* * * * * * * * *
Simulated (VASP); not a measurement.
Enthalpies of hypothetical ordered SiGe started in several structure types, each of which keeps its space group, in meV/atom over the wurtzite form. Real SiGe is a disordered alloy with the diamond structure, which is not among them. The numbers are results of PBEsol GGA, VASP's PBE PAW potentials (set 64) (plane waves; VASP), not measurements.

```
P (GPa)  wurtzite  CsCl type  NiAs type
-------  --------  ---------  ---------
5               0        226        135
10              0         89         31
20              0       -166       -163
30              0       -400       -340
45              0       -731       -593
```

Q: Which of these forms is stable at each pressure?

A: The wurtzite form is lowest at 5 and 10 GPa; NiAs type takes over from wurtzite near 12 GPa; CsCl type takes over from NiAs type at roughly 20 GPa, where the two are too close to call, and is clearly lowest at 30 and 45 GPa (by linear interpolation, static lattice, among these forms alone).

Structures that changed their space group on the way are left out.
* * * * * * * * *

Work order →
The answer must hold only the lines from the first line of the data through the line bearing "A: The wurtzite", returned exactly.

Task result →
Simulated (VASP); not a measurement.
Enthalpies of hypothetical ordered SiGe started in several structure types, each of which keeps its space group, in meV/atom over the wurtzite form. Real SiGe is a disordered alloy with the diamond structure, which is not among them. The numbers are results of PBEsol GGA, VASP's PBE PAW potentials (set 64) (plane waves; VASP), not measurements.

```
P (GPa)  wurtzite  CsCl type  NiAs type
-------  --------  ---------  ---------
5               0        226        135
10              0         89         31
20              0       -166       -163
30              0       -400       -340
45              0       -731       -593
```

Q: Which of these forms is stable at each pressure?

A: The wurtzite form is lowest at 5 and 10 GPa; NiAs type takes over from wurtzite near 12 GPa; CsCl type takes over from NiAs type at roughly 20 GPa, where the two are too close to call, and is clearly lowest at 30 and 45 GPa (by linear interpolation, static lattice, among these forms alone).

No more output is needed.